■ ■ ■ ■

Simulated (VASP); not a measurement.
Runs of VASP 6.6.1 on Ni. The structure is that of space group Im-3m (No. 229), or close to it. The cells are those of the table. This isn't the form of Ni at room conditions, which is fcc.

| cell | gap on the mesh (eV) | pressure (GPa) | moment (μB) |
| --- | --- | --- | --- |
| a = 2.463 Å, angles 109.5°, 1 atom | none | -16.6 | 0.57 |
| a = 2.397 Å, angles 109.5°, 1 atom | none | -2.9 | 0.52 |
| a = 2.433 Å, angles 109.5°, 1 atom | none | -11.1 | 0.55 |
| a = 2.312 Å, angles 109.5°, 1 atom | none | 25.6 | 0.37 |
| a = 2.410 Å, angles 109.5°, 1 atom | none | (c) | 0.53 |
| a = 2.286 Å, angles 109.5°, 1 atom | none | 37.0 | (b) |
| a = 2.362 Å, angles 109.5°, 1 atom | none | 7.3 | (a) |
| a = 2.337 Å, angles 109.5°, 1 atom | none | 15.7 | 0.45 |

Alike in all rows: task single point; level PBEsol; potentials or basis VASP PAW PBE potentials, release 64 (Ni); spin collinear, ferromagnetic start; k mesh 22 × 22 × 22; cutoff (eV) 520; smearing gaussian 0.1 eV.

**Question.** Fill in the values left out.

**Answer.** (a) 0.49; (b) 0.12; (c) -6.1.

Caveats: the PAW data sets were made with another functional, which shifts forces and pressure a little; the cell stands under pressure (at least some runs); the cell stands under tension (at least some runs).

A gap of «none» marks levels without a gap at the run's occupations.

■ ■ ■ ■

Requirement:
Every line from the line containing "15.7 | 0.45 |" through the line containing "Caveats: the PAW" in the records above must be retyped exactly. Leave out the rest.

Written response:
| a = 2.337 Å, angles 109.5°, 1 atom | none | 15.7 | 0.45 |

Alike in all rows: task single point; level PBEsol; potentials or basis VASP PAW PBE potentials, release 64 (Ni); spin collinear, ferromagnetic start; k mesh 22 × 22 × 22; cutoff (eV) 520; smearing gaussian 0.1 eV.

**Question.** Fill in the values left out.

**Answer.** (a) 0.49; (b) 0.12; (c) -6.1.

Caveats: the PAW data sets were made with another functional, which shifts forces and pressure a little; the cell stands under pressure (at least some runs); the cell stands under tension (at least some runs).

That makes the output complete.